Start of MATERIAL SHOWN

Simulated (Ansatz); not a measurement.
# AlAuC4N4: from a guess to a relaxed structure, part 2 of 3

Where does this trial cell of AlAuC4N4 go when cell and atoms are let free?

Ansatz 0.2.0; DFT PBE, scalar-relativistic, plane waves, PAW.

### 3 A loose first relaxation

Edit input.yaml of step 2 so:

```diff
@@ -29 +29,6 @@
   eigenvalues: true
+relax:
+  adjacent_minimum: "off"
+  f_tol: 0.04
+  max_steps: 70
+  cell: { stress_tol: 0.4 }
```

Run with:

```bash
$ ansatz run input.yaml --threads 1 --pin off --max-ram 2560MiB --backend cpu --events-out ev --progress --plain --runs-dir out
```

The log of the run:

End of MATERIAL SHOWN

_ASSIGNED TASK_
Reproduce only what lies between the start of the listing above and the end of the line containing "Ansatz 0.2.0; DFT", keeping every line exact.

_RESULT_
Simulated (Ansatz); not a measurement.
# AlAuC4N4: from a guess to a relaxed structure, part 2 of 3

Where does this trial cell of AlAuC4N4 go when cell and atoms are let free?

Ansatz 0.2.0; DFT PBE, scalar-relativistic, plane waves, PAW.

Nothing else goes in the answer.